## BRIEF
Take the lines below from the first through the one that contains "### Summarise the run." and copy them exactly.

## INFORMATION SHOWN
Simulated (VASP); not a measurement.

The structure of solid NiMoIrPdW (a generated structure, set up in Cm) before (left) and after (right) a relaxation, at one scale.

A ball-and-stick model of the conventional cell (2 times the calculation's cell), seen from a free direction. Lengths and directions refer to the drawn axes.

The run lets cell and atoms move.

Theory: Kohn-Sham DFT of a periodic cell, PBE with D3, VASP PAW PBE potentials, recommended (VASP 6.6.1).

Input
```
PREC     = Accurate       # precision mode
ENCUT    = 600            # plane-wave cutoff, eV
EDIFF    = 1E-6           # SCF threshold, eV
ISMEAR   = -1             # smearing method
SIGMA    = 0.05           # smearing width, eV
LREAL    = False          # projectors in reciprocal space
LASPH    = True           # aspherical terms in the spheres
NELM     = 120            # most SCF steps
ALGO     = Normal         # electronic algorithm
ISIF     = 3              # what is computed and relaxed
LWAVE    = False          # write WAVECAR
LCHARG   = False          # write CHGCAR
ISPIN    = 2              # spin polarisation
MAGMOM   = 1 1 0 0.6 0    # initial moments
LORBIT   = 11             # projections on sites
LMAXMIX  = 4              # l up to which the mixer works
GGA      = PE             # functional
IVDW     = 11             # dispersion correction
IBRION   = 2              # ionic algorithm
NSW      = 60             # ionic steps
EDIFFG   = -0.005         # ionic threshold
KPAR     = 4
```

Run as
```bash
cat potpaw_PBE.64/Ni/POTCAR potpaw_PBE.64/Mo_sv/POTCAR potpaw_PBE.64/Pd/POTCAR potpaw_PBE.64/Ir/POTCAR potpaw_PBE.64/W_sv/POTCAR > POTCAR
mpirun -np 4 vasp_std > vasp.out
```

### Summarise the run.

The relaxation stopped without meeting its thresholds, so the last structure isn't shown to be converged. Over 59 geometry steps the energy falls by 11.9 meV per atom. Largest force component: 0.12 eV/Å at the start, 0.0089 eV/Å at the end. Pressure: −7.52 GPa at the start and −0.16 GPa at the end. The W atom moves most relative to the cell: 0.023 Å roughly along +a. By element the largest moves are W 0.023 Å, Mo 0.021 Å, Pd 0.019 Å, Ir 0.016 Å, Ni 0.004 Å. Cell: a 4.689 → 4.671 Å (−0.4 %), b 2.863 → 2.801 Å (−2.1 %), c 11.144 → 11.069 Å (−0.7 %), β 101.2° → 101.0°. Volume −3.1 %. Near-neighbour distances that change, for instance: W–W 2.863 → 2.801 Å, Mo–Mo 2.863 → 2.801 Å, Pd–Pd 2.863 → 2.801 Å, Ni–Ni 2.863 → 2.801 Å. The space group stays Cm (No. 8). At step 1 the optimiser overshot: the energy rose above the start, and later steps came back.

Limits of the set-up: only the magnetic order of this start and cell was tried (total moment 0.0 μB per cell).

## WORKED SOLUTION
Simulated (VASP); not a measurement.

The structure of solid NiMoIrPdW (a generated structure, set up in Cm) before (left) and after (right) a relaxation, at one scale.

A ball-and-stick model of the conventional cell (2 times the calculation's cell), seen from a free direction. Lengths and directions refer to the drawn axes.

The run lets cell and atoms move.

Theory: Kohn-Sham DFT of a periodic cell, PBE with D3, VASP PAW PBE potentials, recommended (VASP 6.6.1).

Input
```
PREC     = Accurate       # precision mode
ENCUT    = 600            # plane-wave cutoff, eV
EDIFF    = 1E-6           # SCF threshold, eV
ISMEAR   = -1             # smearing method
SIGMA    = 0.05           # smearing width, eV
LREAL    = False          # projectors in reciprocal space
LASPH    = True           # aspherical terms in the spheres
NELM     = 120            # most SCF steps
ALGO     = Normal         # electronic algorithm
ISIF     = 3              # what is computed and relaxed
LWAVE    = False          # write WAVECAR
LCHARG   = False          # write CHGCAR
ISPIN    = 2              # spin polarisation
MAGMOM   = 1 1 0 0.6 0    # initial moments
LORBIT   = 11             # projections on sites
LMAXMIX  = 4              # l up to which the mixer works
GGA      = PE             # functional
IVDW     = 11             # dispersion correction
IBRION   = 2              # ionic algorithm
NSW      = 60             # ionic steps
EDIFFG   = -0.005         # ionic threshold
KPAR     = 4
```

Run as
```bash
cat potpaw_PBE.64/Ni/POTCAR potpaw_PBE.64/Mo_sv/POTCAR potpaw_PBE.64/Pd/POTCAR potpaw_PBE.64/Ir/POTCAR potpaw_PBE.64/W_sv/POTCAR > POTCAR
mpirun -np 4 vasp_std > vasp.out
```

### Summarise the run.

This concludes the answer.